-- Exercise --
What you return must be every line from the beginning of the data through the line holding "Detailed kinetics in", unchanged.

-- Data for review --
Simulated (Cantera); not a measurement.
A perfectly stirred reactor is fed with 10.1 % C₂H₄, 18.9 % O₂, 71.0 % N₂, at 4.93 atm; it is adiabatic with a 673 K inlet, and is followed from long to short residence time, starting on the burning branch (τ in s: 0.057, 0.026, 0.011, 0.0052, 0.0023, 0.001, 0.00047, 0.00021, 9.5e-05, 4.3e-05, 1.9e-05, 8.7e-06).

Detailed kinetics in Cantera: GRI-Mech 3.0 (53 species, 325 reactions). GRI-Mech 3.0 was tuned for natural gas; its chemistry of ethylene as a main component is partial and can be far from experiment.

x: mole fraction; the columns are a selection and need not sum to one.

-- Exercise solution --
Simulated (Cantera); not a measurement.
A perfectly stirred reactor is fed with 10.1 % C₂H₄, 18.9 % O₂, 71.0 % N₂, at 4.93 atm; it is adiabatic with a 673 K inlet, and is followed from long to short residence time, starting on the burning branch (τ in s: 0.057, 0.026, 0.011, 0.0052, 0.0023, 0.001, 0.00047, 0.00021, 9.5e-05, 4.3e-05, 1.9e-05, 8.7e-06).

Detailed kinetics in Cantera: GRI-Mech 3.0 (53 species, 325 reactions). GRI-Mech 3.0 was tuned for natural gas; its chemistry of ethylene as a main component is partial and can be far from experiment.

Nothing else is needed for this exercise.